## Work instruction
Consider the listing below. Extract exactly the lines from the line containing "Main program and" to the line containing "## Step 1: Set-up", both included.

## Stored data
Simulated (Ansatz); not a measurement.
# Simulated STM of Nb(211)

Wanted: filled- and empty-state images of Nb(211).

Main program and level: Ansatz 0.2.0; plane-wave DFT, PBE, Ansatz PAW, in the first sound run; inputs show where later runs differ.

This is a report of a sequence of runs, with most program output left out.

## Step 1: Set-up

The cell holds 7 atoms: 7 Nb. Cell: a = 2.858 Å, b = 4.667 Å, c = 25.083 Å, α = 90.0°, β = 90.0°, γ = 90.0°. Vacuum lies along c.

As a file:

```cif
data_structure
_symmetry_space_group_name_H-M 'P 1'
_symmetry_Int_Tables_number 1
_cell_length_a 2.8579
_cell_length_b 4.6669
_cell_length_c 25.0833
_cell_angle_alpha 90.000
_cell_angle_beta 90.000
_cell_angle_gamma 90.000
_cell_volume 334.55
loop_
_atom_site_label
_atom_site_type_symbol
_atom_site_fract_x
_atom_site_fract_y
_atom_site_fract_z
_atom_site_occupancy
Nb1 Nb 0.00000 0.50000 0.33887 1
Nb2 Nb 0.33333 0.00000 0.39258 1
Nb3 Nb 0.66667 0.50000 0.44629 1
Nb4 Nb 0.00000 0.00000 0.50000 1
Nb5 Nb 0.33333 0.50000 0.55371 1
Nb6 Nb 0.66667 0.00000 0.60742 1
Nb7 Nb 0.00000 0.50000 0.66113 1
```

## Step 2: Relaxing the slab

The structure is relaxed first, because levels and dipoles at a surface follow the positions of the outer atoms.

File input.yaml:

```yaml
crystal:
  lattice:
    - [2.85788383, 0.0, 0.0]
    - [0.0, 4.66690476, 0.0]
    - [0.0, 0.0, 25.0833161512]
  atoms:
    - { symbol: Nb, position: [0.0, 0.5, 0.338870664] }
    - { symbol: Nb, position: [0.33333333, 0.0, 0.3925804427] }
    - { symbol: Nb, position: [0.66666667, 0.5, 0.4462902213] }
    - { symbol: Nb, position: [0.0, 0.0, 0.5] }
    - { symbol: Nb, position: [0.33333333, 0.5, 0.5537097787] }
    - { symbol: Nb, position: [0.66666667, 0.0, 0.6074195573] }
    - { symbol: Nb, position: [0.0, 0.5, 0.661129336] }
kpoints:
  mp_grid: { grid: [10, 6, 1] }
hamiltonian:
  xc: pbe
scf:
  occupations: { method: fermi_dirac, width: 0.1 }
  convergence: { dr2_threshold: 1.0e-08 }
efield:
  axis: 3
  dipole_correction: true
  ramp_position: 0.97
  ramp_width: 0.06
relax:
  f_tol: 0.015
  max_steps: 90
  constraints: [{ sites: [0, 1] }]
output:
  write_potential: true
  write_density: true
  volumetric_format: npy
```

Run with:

## Response area
Main program and level: Ansatz 0.2.0; plane-wave DFT, PBE, Ansatz PAW, in the first sound run; inputs show where later runs differ.

This is a report of a sequence of runs, with most program output left out.

## Step 1: Set-up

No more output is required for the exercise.